-- Activity --
Records appear below. Give all of them again, exactly.

-- Recorded data --
◆ ◆ ◆ ◆ ◆

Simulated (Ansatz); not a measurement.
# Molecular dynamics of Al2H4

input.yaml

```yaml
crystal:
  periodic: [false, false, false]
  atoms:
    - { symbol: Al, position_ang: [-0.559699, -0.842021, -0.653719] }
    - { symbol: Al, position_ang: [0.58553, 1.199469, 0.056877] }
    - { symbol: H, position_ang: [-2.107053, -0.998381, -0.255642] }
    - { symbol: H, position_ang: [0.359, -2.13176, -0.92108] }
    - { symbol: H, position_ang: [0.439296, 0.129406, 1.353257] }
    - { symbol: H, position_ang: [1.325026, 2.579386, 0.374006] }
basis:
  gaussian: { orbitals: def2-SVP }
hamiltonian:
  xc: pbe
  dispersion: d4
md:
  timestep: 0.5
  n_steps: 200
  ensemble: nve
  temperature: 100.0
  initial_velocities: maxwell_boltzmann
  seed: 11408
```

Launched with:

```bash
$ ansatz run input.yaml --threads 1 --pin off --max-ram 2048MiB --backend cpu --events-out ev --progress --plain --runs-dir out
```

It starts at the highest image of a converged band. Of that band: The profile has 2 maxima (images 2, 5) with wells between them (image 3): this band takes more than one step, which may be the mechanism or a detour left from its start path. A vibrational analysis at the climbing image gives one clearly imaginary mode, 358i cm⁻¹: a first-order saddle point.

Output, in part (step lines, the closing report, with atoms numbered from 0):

◆ ◆ ◆ ◆ ◆

-- Task result --
Simulated (Ansatz); not a measurement.
# Molecular dynamics of Al2H4

input.yaml

```yaml
crystal:
  periodic: [false, false, false]
  atoms:
    - { symbol: Al, position_ang: [-0.559699, -0.842021, -0.653719] }
    - { symbol: Al, position_ang: [0.58553, 1.199469, 0.056877] }
    - { symbol: H, position_ang: [-2.107053, -0.998381, -0.255642] }
    - { symbol: H, position_ang: [0.359, -2.13176, -0.92108] }
    - { symbol: H, position_ang: [0.439296, 0.129406, 1.353257] }
    - { symbol: H, position_ang: [1.325026, 2.579386, 0.374006] }
basis:
  gaussian: { orbitals: def2-SVP }
hamiltonian:
  xc: pbe
  dispersion: d4
md:
  timestep: 0.5
  n_steps: 200
  ensemble: nve
  temperature: 100.0
  initial_velocities: maxwell_boltzmann
  seed: 11408
```

Launched with:

```bash
$ ansatz run input.yaml --threads 1 --pin off --max-ram 2048MiB --backend cpu --events-out ev --progress --plain --runs-dir out
```

It starts at the highest image of a converged band. Of that band: The profile has 2 maxima (images 2, 5) with wells between them (image 3): this band takes more than one step, which may be the mechanism or a detour left from its start path. A vibrational analysis at the climbing image gives one clearly imaginary mode, 358i cm⁻¹: a first-order saddle point.

Output, in part (step lines, the closing report, with atoms numbered from 0):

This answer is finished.